## EXCERPTED RECORDS
......

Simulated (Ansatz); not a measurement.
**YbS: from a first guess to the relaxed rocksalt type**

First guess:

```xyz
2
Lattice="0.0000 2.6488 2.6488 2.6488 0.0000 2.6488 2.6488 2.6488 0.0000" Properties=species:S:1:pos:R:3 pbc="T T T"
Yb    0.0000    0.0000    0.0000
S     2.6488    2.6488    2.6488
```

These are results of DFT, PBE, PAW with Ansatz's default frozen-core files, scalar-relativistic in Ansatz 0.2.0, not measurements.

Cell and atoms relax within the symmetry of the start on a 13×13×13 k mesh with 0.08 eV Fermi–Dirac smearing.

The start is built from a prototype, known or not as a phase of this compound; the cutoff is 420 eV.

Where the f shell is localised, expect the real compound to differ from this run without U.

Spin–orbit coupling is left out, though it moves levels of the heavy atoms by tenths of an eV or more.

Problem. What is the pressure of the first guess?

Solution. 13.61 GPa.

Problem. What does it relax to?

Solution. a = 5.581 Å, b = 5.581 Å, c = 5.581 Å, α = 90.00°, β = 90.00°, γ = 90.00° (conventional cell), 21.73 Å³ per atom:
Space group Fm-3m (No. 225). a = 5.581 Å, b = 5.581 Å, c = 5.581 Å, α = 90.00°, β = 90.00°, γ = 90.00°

......

## WORK TASK
To complete the exercise, print all of the entries exactly.

## SOLUTION
Simulated (Ansatz); not a measurement.
**YbS: from a first guess to the relaxed rocksalt type**

First guess:

```xyz
2
Lattice="0.0000 2.6488 2.6488 2.6488 0.0000 2.6488 2.6488 2.6488 0.0000" Properties=species:S:1:pos:R:3 pbc="T T T"
Yb    0.0000    0.0000    0.0000
S     2.6488    2.6488    2.6488
```

These are results of DFT, PBE, PAW with Ansatz's default frozen-core files, scalar-relativistic in Ansatz 0.2.0, not measurements.

Cell and atoms relax within the symmetry of the start on a 13×13×13 k mesh with 0.08 eV Fermi–Dirac smearing.

The start is built from a prototype, known or not as a phase of this compound; the cutoff is 420 eV.

Where the f shell is localised, expect the real compound to differ from this run without U.

Spin–orbit coupling is left out, though it moves levels of the heavy atoms by tenths of an eV or more.

Problem. What is the pressure of the first guess?

Solution. 13.61 GPa.

Problem. What does it relax to?

Solution. a = 5.581 Å, b = 5.581 Å, c = 5.581 Å, α = 90.00°, β = 90.00°, γ = 90.00° (conventional cell), 21.73 Å³ per atom:
Space group Fm-3m (No. 225). a = 5.581 Å, b = 5.581 Å, c = 5.581 Å, α = 90.00°, β = 90.00°, γ = 90.00°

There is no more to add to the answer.